_Task item_.
Repeat each entry in the listing word for word.

_Exercise data_.
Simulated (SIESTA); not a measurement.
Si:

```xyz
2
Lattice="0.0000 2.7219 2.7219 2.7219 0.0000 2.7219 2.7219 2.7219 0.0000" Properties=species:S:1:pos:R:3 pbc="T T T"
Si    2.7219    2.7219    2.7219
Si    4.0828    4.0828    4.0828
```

_Your response_.
Simulated (SIESTA); not a measurement.
Si:

```xyz
2
Lattice="0.0000 2.7219 2.7219 2.7219 0.0000 2.7219 2.7219 2.7219 0.0000" Properties=species:S:1:pos:R:3 pbc="T T T"
Si    2.7219    2.7219    2.7219
Si    4.0828    4.0828    4.0828
```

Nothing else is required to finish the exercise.